▽
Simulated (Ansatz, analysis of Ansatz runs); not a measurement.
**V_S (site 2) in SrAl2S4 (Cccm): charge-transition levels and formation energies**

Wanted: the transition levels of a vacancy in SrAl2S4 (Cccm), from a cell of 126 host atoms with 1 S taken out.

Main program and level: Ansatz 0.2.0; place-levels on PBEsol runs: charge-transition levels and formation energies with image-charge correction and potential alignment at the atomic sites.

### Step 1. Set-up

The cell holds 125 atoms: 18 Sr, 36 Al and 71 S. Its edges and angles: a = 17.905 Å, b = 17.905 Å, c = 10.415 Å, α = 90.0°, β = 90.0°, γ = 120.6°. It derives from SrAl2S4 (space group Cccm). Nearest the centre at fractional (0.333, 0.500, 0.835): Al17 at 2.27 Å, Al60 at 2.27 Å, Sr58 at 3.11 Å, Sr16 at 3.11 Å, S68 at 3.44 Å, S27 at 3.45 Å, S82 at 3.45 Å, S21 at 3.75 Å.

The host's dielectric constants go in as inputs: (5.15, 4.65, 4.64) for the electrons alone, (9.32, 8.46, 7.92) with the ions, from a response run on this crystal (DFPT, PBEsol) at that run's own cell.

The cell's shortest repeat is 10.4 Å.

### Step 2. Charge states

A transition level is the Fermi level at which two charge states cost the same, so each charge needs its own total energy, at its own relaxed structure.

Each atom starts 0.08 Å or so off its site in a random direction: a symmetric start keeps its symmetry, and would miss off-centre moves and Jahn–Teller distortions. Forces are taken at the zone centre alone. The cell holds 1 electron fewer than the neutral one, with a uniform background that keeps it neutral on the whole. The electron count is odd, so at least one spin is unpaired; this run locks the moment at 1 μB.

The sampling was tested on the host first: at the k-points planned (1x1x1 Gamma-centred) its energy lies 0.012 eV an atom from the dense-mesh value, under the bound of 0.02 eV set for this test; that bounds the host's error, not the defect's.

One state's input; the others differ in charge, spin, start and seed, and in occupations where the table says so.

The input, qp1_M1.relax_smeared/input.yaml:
△

Assigned task —
Reproduce exactly the lines that run from the start of the records to the line with "### Step 1. Set-up", both included.

Your solution —
Simulated (Ansatz, analysis of Ansatz runs); not a measurement.
**V_S (site 2) in SrAl2S4 (Cccm): charge-transition levels and formation energies**

Wanted: the transition levels of a vacancy in SrAl2S4 (Cccm), from a cell of 126 host atoms with 1 S taken out.

Main program and level: Ansatz 0.2.0; place-levels on PBEsol runs: charge-transition levels and formation energies with image-charge correction and potential alignment at the atomic sites.

### Step 1. Set-up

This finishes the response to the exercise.